▶ [DATASET RECORDS]

* * * * *

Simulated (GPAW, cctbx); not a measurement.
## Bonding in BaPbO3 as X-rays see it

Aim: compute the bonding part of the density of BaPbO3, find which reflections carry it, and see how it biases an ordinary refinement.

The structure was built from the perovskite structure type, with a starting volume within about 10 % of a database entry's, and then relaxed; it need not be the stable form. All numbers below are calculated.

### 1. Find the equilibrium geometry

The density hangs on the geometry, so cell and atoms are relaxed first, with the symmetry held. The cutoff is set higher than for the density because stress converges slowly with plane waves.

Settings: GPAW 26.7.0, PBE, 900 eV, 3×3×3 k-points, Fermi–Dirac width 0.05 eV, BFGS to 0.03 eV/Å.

* * * * *

▶ [ASSIGNMENT]
The first line of the data, the line with "The density hangs", and all lines in between are to be copied exactly. Leave out everything else.

▶ [TASK RESULT]
Simulated (GPAW, cctbx); not a measurement.
## Bonding in BaPbO3 as X-rays see it

Aim: compute the bonding part of the density of BaPbO3, find which reflections carry it, and see how it biases an ordinary refinement.

The structure was built from the perovskite structure type, with a starting volume within about 10 % of a database entry's, and then relaxed; it need not be the stable form. All numbers below are calculated.

### 1. Find the equilibrium geometry

The density hangs on the geometry, so cell and atoms are relaxed first, with the symmetry held. The cutoff is set higher than for the density because stress converges slowly with plane waves.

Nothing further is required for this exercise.